-- Activity --
Output the full listing exactly.

-- Information --
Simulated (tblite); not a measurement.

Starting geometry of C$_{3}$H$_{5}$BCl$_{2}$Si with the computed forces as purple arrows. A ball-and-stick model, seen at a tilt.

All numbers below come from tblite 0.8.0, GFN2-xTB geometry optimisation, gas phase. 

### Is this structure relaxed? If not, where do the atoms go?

-- Answer area --
Simulated (tblite); not a measurement.

Starting geometry of C$_{3}$H$_{5}$BCl$_{2}$Si with the computed forces as purple arrows. A ball-and-stick model, seen at a tilt.

All numbers below come from tblite 0.8.0, GFN2-xTB geometry optimisation, gas phase. 

### Is this structure relaxed? If not, where do the atoms go?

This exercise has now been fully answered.